....

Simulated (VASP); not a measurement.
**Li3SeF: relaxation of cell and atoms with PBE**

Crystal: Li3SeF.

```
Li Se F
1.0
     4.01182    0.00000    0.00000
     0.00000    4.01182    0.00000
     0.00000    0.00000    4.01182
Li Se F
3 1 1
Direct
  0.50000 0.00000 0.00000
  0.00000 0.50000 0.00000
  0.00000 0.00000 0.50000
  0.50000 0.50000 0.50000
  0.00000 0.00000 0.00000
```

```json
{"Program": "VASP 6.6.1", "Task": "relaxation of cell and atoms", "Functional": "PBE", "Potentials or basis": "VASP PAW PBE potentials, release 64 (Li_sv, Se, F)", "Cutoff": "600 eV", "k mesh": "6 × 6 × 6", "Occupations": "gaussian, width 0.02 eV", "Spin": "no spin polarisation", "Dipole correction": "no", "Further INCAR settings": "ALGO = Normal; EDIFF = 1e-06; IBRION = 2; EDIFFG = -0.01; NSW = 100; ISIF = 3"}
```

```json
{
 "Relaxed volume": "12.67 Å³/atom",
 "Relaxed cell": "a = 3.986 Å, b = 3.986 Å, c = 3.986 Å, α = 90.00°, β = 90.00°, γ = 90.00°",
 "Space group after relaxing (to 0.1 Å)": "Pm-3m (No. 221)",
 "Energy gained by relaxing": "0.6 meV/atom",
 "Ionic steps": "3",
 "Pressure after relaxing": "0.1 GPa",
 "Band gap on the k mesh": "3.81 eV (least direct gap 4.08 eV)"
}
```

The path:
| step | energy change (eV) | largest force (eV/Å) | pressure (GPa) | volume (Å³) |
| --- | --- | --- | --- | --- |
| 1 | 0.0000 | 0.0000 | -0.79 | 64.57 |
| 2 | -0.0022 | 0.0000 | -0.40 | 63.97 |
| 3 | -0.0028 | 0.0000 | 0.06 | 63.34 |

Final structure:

....

__Work task__. All lines from the opening of the records through the line where "0.06 | 63.34 |" occurs are to be output verbatim. No other line belongs in the answer.

__Written answer__.
Simulated (VASP); not a measurement.
**Li3SeF: relaxation of cell and atoms with PBE**

Crystal: Li3SeF.

```
Li Se F
1.0
     4.01182    0.00000    0.00000
     0.00000    4.01182    0.00000
     0.00000    0.00000    4.01182
Li Se F
3 1 1
Direct
  0.50000 0.00000 0.00000
  0.00000 0.50000 0.00000
  0.00000 0.00000 0.50000
  0.50000 0.50000 0.50000
  0.00000 0.00000 0.00000
```

```json
{"Program": "VASP 6.6.1", "Task": "relaxation of cell and atoms", "Functional": "PBE", "Potentials or basis": "VASP PAW PBE potentials, release 64 (Li_sv, Se, F)", "Cutoff": "600 eV", "k mesh": "6 × 6 × 6", "Occupations": "gaussian, width 0.02 eV", "Spin": "no spin polarisation", "Dipole correction": "no", "Further INCAR settings": "ALGO = Normal; EDIFF = 1e-06; IBRION = 2; EDIFFG = -0.01; NSW = 100; ISIF = 3"}
```

```json
{
 "Relaxed volume": "12.67 Å³/atom",
 "Relaxed cell": "a = 3.986 Å, b = 3.986 Å, c = 3.986 Å, α = 90.00°, β = 90.00°, γ = 90.00°",
 "Space group after relaxing (to 0.1 Å)": "Pm-3m (No. 221)",
 "Energy gained by relaxing": "0.6 meV/atom",
 "Ionic steps": "3",
 "Pressure after relaxing": "0.1 GPa",
 "Band gap on the k mesh": "3.81 eV (least direct gap 4.08 eV)"
}
```

The path:
| step | energy change (eV) | largest force (eV/Å) | pressure (GPa) | volume (Å³) |
| --- | --- | --- | --- | --- |
| 1 | 0.0000 | 0.0000 | -0.79 | 64.57 |
| 2 | -0.0022 | 0.0000 | -0.40 | 63.97 |
| 3 | -0.0028 | 0.0000 | 0.06 | 63.34 |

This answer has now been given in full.